**Work order**
Keeping each line intact, print the whole listing.

**Data to examine**
○ ○ ○

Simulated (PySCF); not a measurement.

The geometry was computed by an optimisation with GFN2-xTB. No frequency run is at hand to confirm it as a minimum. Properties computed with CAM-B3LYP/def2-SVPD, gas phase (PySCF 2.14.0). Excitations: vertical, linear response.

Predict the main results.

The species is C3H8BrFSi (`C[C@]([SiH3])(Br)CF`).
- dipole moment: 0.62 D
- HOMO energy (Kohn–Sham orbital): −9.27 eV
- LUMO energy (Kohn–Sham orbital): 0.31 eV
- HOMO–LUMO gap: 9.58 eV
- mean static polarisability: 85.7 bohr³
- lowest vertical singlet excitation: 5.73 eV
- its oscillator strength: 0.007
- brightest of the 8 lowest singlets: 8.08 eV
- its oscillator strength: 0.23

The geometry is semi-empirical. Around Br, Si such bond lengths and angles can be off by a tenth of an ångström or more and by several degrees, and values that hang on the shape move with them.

○ ○ ○

**Solution**
Simulated (PySCF); not a measurement.

The geometry was computed by an optimisation with GFN2-xTB. No frequency run is at hand to confirm it as a minimum. Properties computed with CAM-B3LYP/def2-SVPD, gas phase (PySCF 2.14.0). Excitations: vertical, linear response.

Predict the main results.

The species is C3H8BrFSi (`C[C@]([SiH3])(Br)CF`).
- dipole moment: 0.62 D
- HOMO energy (Kohn–Sham orbital): −9.27 eV
- LUMO energy (Kohn–Sham orbital): 0.31 eV
- HOMO–LUMO gap: 9.58 eV
- mean static polarisability: 85.7 bohr³
- lowest vertical singlet excitation: 5.73 eV
- its oscillator strength: 0.007
- brightest of the 8 lowest singlets: 8.08 eV
- its oscillator strength: 0.23

The geometry is semi-empirical. Around Br, Si such bond lengths and angles can be off by a tenth of an ångström or more and by several degrees, and values that hang on the shape move with them.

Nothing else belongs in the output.